EXERCISE
Copy every record that follows, word for word.

─── EXTRACTED RECORDS ───
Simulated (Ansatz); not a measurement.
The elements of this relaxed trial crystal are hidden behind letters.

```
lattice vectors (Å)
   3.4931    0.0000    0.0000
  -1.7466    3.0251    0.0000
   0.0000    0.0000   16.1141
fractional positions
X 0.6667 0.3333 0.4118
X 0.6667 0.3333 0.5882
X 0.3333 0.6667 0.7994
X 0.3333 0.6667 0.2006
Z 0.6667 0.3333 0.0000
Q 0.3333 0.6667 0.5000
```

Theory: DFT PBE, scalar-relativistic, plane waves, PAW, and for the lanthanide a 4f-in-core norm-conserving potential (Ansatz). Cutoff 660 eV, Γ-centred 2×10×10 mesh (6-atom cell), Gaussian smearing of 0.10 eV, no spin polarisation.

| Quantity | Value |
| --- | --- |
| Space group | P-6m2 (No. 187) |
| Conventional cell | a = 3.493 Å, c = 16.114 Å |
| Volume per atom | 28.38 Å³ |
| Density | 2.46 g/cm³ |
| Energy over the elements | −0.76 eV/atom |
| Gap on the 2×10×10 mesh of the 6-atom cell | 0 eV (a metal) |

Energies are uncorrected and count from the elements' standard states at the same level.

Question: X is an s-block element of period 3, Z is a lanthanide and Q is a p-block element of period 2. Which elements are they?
───

TASK OUTPUT
Simulated (Ansatz); not a measurement.
The elements of this relaxed trial crystal are hidden behind letters.

```
lattice vectors (Å)
   3.4931    0.0000    0.0000
  -1.7466    3.0251    0.0000
   0.0000    0.0000   16.1141
fractional positions
X 0.6667 0.3333 0.4118
X 0.6667 0.3333 0.5882
X 0.3333 0.6667 0.7994
X 0.3333 0.6667 0.2006
Z 0.6667 0.3333 0.0000
Q 0.3333 0.6667 0.5000
```

Theory: DFT PBE, scalar-relativistic, plane waves, PAW, and for the lanthanide a 4f-in-core norm-conserving potential (Ansatz). Cutoff 660 eV, Γ-centred 2×10×10 mesh (6-atom cell), Gaussian smearing of 0.10 eV, no spin polarisation.

| Quantity | Value |
| --- | --- |
| Space group | P-6m2 (No. 187) |
| Conventional cell | a = 3.493 Å, c = 16.114 Å |
| Volume per atom | 28.38 Å³ |
| Density | 2.46 g/cm³ |
| Energy over the elements | −0.76 eV/atom |
| Gap on the 2×10×10 mesh of the 6-atom cell | 0 eV (a metal) |

Energies are uncorrected and count from the elements' standard states at the same level.

Question: X is an s-block element of period 3, Z is a lanthanide and Q is a p-block element of period 2. Which elements are they?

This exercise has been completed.